◆ ◆ ◆
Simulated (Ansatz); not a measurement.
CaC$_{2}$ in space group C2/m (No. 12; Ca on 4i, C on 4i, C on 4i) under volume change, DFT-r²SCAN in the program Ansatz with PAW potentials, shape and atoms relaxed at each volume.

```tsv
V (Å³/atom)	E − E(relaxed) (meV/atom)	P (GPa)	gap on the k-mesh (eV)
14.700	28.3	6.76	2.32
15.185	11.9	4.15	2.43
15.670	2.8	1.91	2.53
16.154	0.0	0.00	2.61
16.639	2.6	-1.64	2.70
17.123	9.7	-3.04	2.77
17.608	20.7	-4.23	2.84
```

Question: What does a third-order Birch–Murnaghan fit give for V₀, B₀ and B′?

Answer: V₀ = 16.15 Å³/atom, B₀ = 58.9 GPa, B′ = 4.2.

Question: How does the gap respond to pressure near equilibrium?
◆ ◆ ◆

Exactly as they stand, repeat all the records.

Simulated (Ansatz); not a measurement.
CaC$_{2}$ in space group C2/m (No. 12; Ca on 4i, C on 4i, C on 4i) under volume change, DFT-r²SCAN in the program Ansatz with PAW potentials, shape and atoms relaxed at each volume.

```tsv
V (Å³/atom)	E − E(relaxed) (meV/atom)	P (GPa)	gap on the k-mesh (eV)
14.700	28.3	6.76	2.32
15.185	11.9	4.15	2.43
15.670	2.8	1.91	2.53
16.154	0.0	0.00	2.61
16.639	2.6	-1.64	2.70
17.123	9.7	-3.04	2.77
17.608	20.7	-4.23	2.84
```

Question: What does a third-order Birch–Murnaghan fit give for V₀, B₀ and B′?

Answer: V₀ = 16.15 Å³/atom, B₀ = 58.9 GPa, B′ = 4.2.

Question: How does the gap respond to pressure near equilibrium?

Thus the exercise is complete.